|---|
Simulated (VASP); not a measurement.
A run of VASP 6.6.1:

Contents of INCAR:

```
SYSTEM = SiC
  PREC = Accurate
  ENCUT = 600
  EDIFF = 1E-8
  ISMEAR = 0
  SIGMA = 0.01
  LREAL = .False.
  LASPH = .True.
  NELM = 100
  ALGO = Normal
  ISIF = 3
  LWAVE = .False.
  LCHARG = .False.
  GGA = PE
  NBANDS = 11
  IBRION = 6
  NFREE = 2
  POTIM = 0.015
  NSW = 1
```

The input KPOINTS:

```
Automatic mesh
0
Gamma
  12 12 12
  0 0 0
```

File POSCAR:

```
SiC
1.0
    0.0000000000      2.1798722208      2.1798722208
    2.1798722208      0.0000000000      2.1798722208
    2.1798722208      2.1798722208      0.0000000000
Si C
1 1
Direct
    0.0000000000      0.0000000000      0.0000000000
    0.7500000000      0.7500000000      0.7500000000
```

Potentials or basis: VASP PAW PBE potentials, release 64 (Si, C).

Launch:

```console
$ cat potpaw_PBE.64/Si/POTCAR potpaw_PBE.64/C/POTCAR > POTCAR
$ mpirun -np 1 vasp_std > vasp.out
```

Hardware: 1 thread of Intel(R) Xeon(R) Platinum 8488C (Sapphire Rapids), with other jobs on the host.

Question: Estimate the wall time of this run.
|---|

Work task.
Word for word, repeat the data from its first line through the line with "Hardware: 1 thread", including both of those lines and no others.

Task output.
Simulated (VASP); not a measurement.
A run of VASP 6.6.1:

Contents of INCAR:

```
SYSTEM = SiC
  PREC = Accurate
  ENCUT = 600
  EDIFF = 1E-8
  ISMEAR = 0
  SIGMA = 0.01
  LREAL = .False.
  LASPH = .True.
  NELM = 100
  ALGO = Normal
  ISIF = 3
  LWAVE = .False.
  LCHARG = .False.
  GGA = PE
  NBANDS = 11
  IBRION = 6
  NFREE = 2
  POTIM = 0.015
  NSW = 1
```

The input KPOINTS:

```
Automatic mesh
0
Gamma
  12 12 12
  0 0 0
```

File POSCAR:

```
SiC
1.0
    0.0000000000      2.1798722208      2.1798722208
    2.1798722208      0.0000000000      2.1798722208
    2.1798722208      2.1798722208      0.0000000000
Si C
1 1
Direct
    0.0000000000      0.0000000000      0.0000000000
    0.7500000000      0.7500000000      0.7500000000
```

Potentials or basis: VASP PAW PBE potentials, release 64 (Si, C).

Launch:

```console
$ cat potpaw_PBE.64/Si/POTCAR potpaw_PBE.64/C/POTCAR > POTCAR
$ mpirun -np 1 vasp_std > vasp.out
```

Hardware: 1 thread of Intel(R) Xeon(R) Platinum 8488C (Sapphire Rapids), with other jobs on the host.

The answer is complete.